* [Assignment]: Give back all of the data exactly as written.

* [Data excerpts]:
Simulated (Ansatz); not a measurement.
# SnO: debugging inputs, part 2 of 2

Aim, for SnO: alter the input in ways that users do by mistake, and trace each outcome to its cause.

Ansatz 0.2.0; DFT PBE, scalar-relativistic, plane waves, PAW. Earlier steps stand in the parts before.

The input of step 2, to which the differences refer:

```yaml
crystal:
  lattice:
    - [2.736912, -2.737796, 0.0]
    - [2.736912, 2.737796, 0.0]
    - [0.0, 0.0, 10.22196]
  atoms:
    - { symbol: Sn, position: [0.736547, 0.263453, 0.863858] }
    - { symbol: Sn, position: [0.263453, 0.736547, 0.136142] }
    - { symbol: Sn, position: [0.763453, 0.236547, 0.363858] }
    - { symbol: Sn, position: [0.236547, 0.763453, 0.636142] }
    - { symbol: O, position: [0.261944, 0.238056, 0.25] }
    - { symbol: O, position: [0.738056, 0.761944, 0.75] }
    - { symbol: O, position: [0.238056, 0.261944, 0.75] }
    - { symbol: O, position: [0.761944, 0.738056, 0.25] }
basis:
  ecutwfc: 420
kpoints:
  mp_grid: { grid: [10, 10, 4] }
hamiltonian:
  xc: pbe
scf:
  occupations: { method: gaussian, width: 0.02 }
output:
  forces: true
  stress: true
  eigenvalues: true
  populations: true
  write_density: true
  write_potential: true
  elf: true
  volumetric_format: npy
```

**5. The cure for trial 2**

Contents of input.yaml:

* [Exercise response]:
Simulated (Ansatz); not a measurement.
# SnO: debugging inputs, part 2 of 2

Aim, for SnO: alter the input in ways that users do by mistake, and trace each outcome to its cause.

Ansatz 0.2.0; DFT PBE, scalar-relativistic, plane waves, PAW. Earlier steps stand in the parts before.

The input of step 2, to which the differences refer:

```yaml
crystal:
  lattice:
    - [2.736912, -2.737796, 0.0]
    - [2.736912, 2.737796, 0.0]
    - [0.0, 0.0, 10.22196]
  atoms:
    - { symbol: Sn, position: [0.736547, 0.263453, 0.863858] }
    - { symbol: Sn, position: [0.263453, 0.736547, 0.136142] }
    - { symbol: Sn, position: [0.763453, 0.236547, 0.363858] }
    - { symbol: Sn, position: [0.236547, 0.763453, 0.636142] }
    - { symbol: O, position: [0.261944, 0.238056, 0.25] }
    - { symbol: O, position: [0.738056, 0.761944, 0.75] }
    - { symbol: O, position: [0.238056, 0.261944, 0.75] }
    - { symbol: O, position: [0.761944, 0.738056, 0.25] }
basis:
  ecutwfc: 420
kpoints:
  mp_grid: { grid: [10, 10, 4] }
hamiltonian:
  xc: pbe
scf:
  occupations: { method: gaussian, width: 0.02 }
output:
  forces: true
  stress: true
  eigenvalues: true
  populations: true
  write_density: true
  write_potential: true
  elf: true
  volumetric_format: npy
```

**5. The cure for trial 2**

Contents of input.yaml:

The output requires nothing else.